------------------------------------------------
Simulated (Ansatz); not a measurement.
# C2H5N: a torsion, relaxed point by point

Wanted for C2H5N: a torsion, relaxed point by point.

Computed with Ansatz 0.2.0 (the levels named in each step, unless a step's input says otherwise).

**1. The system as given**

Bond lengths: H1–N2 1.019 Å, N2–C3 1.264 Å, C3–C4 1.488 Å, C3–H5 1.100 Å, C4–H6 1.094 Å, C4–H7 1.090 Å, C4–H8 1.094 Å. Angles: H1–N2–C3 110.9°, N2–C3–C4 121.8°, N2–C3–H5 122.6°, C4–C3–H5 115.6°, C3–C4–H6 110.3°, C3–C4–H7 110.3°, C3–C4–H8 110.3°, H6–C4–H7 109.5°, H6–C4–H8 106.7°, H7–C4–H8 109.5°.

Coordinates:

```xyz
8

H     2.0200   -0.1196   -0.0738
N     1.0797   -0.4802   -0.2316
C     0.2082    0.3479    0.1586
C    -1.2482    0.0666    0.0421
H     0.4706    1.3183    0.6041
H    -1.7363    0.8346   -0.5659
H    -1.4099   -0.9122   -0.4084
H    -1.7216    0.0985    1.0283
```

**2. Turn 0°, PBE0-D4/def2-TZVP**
------------------------------------------------

--- WORK ITEM ---
Restate every record above, exactly, in full.

--- WRITTEN ANSWER ---
Simulated (Ansatz); not a measurement.
# C2H5N: a torsion, relaxed point by point

Wanted for C2H5N: a torsion, relaxed point by point.

Computed with Ansatz 0.2.0 (the levels named in each step, unless a step's input says otherwise).

**1. The system as given**

Bond lengths: H1–N2 1.019 Å, N2–C3 1.264 Å, C3–C4 1.488 Å, C3–H5 1.100 Å, C4–H6 1.094 Å, C4–H7 1.090 Å, C4–H8 1.094 Å. Angles: H1–N2–C3 110.9°, N2–C3–C4 121.8°, N2–C3–H5 122.6°, C4–C3–H5 115.6°, C3–C4–H6 110.3°, C3–C4–H7 110.3°, C3–C4–H8 110.3°, H6–C4–H7 109.5°, H6–C4–H8 106.7°, H7–C4–H8 109.5°.

Coordinates:

```xyz
8

H     2.0200   -0.1196   -0.0738
N     1.0797   -0.4802   -0.2316
C     0.2082    0.3479    0.1586
C    -1.2482    0.0666    0.0421
H     0.4706    1.3183    0.6041
H    -1.7363    0.8346   -0.5659
H    -1.4099   -0.9122   -0.4084
H    -1.7216    0.0985    1.0283
```

**2. Turn 0°, PBE0-D4/def2-TZVP**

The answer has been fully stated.